#### [DATA SHOWN]
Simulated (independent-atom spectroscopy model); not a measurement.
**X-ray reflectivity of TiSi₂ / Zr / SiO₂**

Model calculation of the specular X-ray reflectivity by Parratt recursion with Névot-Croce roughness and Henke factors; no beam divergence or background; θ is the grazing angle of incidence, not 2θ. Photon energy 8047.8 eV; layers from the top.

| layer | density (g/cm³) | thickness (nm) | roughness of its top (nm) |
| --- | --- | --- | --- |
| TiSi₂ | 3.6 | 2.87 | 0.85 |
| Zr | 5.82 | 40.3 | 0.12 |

#### [EXERCISE]
Repeat all of the material above exactly, with no line dropped.

#### [REPLY]
Simulated (independent-atom spectroscopy model); not a measurement.
**X-ray reflectivity of TiSi₂ / Zr / SiO₂**

Model calculation of the specular X-ray reflectivity by Parratt recursion with Névot-Croce roughness and Henke factors; no beam divergence or background; θ is the grazing angle of incidence, not 2θ. Photon energy 8047.8 eV; layers from the top.

| layer | density (g/cm³) | thickness (nm) | roughness of its top (nm) |
| --- | --- | --- | --- |
| TiSi₂ | 3.6 | 2.87 | 0.85 |
| Zr | 5.82 | 40.3 | 0.12 |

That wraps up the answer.